■ **WORK ORDER**
Repeat the listing beneath this line exactly, keeping every character.

···

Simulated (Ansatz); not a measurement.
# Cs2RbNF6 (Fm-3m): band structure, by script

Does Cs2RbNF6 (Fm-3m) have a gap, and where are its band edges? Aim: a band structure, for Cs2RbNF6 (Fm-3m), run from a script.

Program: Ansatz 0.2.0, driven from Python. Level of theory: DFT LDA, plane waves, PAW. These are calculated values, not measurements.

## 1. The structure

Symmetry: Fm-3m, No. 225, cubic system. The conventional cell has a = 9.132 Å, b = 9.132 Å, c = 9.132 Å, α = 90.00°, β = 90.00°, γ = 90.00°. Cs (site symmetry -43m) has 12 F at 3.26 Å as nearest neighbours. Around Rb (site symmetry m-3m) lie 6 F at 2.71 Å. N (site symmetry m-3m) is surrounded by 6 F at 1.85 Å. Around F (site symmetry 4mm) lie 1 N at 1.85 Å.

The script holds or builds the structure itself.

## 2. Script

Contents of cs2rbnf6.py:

···

■ **ANSWER SPACE**
Simulated (Ansatz); not a measurement.
# Cs2RbNF6 (Fm-3m): band structure, by script

Does Cs2RbNF6 (Fm-3m) have a gap, and where are its band edges? Aim: a band structure, for Cs2RbNF6 (Fm-3m), run from a script.

Program: Ansatz 0.2.0, driven from Python. Level of theory: DFT LDA, plane waves, PAW. These are calculated values, not measurements.

## 1. The structure

Symmetry: Fm-3m, No. 225, cubic system. The conventional cell has a = 9.132 Å, b = 9.132 Å, c = 9.132 Å, α = 90.00°, β = 90.00°, γ = 90.00°. Cs (site symmetry -43m) has 12 F at 3.26 Å as nearest neighbours. Around Rb (site symmetry m-3m) lie 6 F at 2.71 Å. N (site symmetry m-3m) is surrounded by 6 F at 1.85 Å. Around F (site symmetry 4mm) lie 1 N at 1.85 Å.

The script holds or builds the structure itself.

## 2. Script

Contents of cs2rbnf6.py:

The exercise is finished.